## WORK ITEM:
In the listing below, the line containing "Compare the two self-consistent states." marks the end; copy exactly every line from the first through that one.

## DATA EXTRACTS:
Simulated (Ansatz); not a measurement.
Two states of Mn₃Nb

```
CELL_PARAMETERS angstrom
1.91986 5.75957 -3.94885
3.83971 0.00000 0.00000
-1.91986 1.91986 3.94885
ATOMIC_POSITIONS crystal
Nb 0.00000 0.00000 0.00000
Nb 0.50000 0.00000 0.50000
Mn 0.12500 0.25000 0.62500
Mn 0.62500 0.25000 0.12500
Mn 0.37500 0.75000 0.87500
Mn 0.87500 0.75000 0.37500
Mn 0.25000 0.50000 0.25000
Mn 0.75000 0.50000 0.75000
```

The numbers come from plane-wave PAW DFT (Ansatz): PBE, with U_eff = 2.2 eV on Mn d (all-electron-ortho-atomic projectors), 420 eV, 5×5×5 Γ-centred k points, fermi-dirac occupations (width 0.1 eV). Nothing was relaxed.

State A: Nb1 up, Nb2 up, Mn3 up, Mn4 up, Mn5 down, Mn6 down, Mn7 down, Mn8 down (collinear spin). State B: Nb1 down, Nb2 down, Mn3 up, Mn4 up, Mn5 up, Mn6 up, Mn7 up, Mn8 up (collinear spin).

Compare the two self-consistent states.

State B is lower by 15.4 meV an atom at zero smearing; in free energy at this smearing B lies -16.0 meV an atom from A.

## RESPONSE AREA:
Simulated (Ansatz); not a measurement.
Two states of Mn₃Nb

```
CELL_PARAMETERS angstrom
1.91986 5.75957 -3.94885
3.83971 0.00000 0.00000
-1.91986 1.91986 3.94885
ATOMIC_POSITIONS crystal
Nb 0.00000 0.00000 0.00000
Nb 0.50000 0.00000 0.50000
Mn 0.12500 0.25000 0.62500
Mn 0.62500 0.25000 0.12500
Mn 0.37500 0.75000 0.87500
Mn 0.87500 0.75000 0.37500
Mn 0.25000 0.50000 0.25000
Mn 0.75000 0.50000 0.75000
```

The numbers come from plane-wave PAW DFT (Ansatz): PBE, with U_eff = 2.2 eV on Mn d (all-electron-ortho-atomic projectors), 420 eV, 5×5×5 Γ-centred k points, fermi-dirac occupations (width 0.1 eV). Nothing was relaxed.

State A: Nb1 up, Nb2 up, Mn3 up, Mn4 up, Mn5 down, Mn6 down, Mn7 down, Mn8 down (collinear spin). State B: Nb1 down, Nb2 down, Mn3 up, Mn4 up, Mn5 up, Mn6 up, Mn7 up, Mn8 up (collinear spin).

Compare the two self-consistent states.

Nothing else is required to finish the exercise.